### Exercise:
Start at the line below containing "level or step) |" and stop at the line containing "moment | 0 of 2 |". Repeat every line of that stretch exactly, and nothing outside it.

### Dataset:
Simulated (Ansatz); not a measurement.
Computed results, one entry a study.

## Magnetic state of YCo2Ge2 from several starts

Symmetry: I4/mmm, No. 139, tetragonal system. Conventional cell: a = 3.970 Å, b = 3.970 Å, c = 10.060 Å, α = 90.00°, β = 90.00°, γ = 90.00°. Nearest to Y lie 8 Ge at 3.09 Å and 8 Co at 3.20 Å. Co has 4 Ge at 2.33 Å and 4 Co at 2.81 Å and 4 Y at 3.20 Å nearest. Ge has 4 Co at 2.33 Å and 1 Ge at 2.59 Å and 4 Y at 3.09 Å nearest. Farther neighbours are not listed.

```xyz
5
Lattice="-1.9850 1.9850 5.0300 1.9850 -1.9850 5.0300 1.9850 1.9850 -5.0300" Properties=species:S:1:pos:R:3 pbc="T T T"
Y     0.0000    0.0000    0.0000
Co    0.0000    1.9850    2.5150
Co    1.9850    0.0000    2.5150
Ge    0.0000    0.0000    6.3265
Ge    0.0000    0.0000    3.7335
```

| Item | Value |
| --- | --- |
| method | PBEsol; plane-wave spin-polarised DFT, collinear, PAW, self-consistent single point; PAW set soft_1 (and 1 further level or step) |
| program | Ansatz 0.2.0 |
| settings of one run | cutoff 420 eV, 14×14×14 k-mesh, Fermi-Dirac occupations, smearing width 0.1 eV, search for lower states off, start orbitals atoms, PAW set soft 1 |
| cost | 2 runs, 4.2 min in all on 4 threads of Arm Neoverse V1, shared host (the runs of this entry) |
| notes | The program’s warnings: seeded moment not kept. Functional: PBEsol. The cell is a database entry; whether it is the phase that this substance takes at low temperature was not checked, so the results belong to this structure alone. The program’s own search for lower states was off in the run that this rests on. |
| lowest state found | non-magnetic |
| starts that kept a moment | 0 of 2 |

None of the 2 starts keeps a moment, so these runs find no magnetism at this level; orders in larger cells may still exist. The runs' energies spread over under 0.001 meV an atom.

### Solution:
| method | PBEsol; plane-wave spin-polarised DFT, collinear, PAW, self-consistent single point; PAW set soft_1 (and 1 further level or step) |
| program | Ansatz 0.2.0 |
| settings of one run | cutoff 420 eV, 14×14×14 k-mesh, Fermi-Dirac occupations, smearing width 0.1 eV, search for lower states off, start orbitals atoms, PAW set soft 1 |
| cost | 2 runs, 4.2 min in all on 4 threads of Arm Neoverse V1, shared host (the runs of this entry) |
| notes | The program’s warnings: seeded moment not kept. Functional: PBEsol. The cell is a database entry; whether it is the phase that this substance takes at low temperature was not checked, so the results belong to this structure alone. The program’s own search for lower states was off in the run that this rests on. |
| lowest state found | non-magnetic |
| starts that kept a moment | 0 of 2 |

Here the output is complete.